### Requirement:
The reply must consist of the entire listing, reproduced exactly.

### Recorded information:
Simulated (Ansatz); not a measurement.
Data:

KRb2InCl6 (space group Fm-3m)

### Solution:
Simulated (Ansatz); not a measurement.
Data:

KRb2InCl6 (space group Fm-3m)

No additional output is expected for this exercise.